■ **Exercise**:
Retype, word for word, every line from the one holding "The job: settings" through the one holding "Level: BHandHLYP/x2c-TZVPall high-spin, broken-symmetry" in the entries below, both included, and only those lines.

■ **Given entries**:
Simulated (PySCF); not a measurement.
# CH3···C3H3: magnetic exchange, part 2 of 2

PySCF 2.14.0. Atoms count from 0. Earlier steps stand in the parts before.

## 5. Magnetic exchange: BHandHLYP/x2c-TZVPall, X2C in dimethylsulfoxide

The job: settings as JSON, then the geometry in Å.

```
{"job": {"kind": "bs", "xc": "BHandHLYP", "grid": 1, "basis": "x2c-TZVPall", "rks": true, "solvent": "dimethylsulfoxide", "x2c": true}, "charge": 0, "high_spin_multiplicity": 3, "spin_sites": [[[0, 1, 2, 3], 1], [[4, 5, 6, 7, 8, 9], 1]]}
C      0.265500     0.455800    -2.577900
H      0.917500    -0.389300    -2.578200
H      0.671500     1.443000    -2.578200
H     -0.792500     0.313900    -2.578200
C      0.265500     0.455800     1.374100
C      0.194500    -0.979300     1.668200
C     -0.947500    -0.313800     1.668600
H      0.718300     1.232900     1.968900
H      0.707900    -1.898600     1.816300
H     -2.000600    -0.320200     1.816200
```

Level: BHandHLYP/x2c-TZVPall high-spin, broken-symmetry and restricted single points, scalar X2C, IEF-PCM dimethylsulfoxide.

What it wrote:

■ **Your response**:
The job: settings as JSON, then the geometry in Å.

```
{"job": {"kind": "bs", "xc": "BHandHLYP", "grid": 1, "basis": "x2c-TZVPall", "rks": true, "solvent": "dimethylsulfoxide", "x2c": true}, "charge": 0, "high_spin_multiplicity": 3, "spin_sites": [[[0, 1, 2, 3], 1], [[4, 5, 6, 7, 8, 9], 1]]}
C      0.265500     0.455800    -2.577900
H      0.917500    -0.389300    -2.578200
H      0.671500     1.443000    -2.578200
H     -0.792500     0.313900    -2.578200
C      0.265500     0.455800     1.374100
C      0.194500    -0.979300     1.668200
C     -0.947500    -0.313800     1.668600
H      0.718300     1.232900     1.968900
H      0.707900    -1.898600     1.816300
H     -2.000600    -0.320200     1.816200
```

Level: BHandHLYP/x2c-TZVPall high-spin, broken-symmetry and restricted single points, scalar X2C, IEF-PCM dimethylsulfoxide.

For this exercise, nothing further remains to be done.